Segment Start: SOURCE DATA
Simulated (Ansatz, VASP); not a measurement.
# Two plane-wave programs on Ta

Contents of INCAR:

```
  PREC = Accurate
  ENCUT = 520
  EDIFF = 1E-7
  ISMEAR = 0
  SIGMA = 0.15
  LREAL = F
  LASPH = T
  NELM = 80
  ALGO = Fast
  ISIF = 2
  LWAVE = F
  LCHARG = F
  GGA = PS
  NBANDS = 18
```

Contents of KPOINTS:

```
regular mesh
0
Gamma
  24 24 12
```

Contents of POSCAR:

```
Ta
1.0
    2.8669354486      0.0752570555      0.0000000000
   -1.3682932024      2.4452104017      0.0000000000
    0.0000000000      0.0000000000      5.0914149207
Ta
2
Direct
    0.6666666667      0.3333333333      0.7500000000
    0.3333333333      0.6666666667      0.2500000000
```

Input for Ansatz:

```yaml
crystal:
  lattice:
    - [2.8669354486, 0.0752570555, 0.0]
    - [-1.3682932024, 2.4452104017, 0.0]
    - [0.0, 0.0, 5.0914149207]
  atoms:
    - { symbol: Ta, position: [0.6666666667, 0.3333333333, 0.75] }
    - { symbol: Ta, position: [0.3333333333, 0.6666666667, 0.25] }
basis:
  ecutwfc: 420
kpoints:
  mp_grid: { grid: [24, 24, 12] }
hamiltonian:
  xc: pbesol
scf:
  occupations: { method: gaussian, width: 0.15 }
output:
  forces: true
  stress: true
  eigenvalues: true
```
Segment End: SOURCE DATA

# WORK ITEM
In this exercise, you retype all of the data exactly as it appears above.

# ANSWER BOX
Simulated (Ansatz, VASP); not a measurement.
# Two plane-wave programs on Ta

Contents of INCAR:

```
  PREC = Accurate
  ENCUT = 520
  EDIFF = 1E-7
  ISMEAR = 0
  SIGMA = 0.15
  LREAL = F
  LASPH = T
  NELM = 80
  ALGO = Fast
  ISIF = 2
  LWAVE = F
  LCHARG = F
  GGA = PS
  NBANDS = 18
```

Contents of KPOINTS:

```
regular mesh
0
Gamma
  24 24 12
```

Contents of POSCAR:

```
Ta
1.0
    2.8669354486      0.0752570555      0.0000000000
   -1.3682932024      2.4452104017      0.0000000000
    0.0000000000      0.0000000000      5.0914149207
Ta
2
Direct
    0.6666666667      0.3333333333      0.7500000000
    0.3333333333      0.6666666667      0.2500000000
```

Input for Ansatz:

```yaml
crystal:
  lattice:
    - [2.8669354486, 0.0752570555, 0.0]
    - [-1.3682932024, 2.4452104017, 0.0]
    - [0.0, 0.0, 5.0914149207]
  atoms:
    - { symbol: Ta, position: [0.6666666667, 0.3333333333, 0.75] }
    - { symbol: Ta, position: [0.3333333333, 0.6666666667, 0.25] }
basis:
  ecutwfc: 420
kpoints:
  mp_grid: { grid: [24, 24, 12] }
hamiltonian:
  xc: pbesol
scf:
  occupations: { method: gaussian, width: 0.15 }
output:
  forces: true
  stress: true
  eigenvalues: true
```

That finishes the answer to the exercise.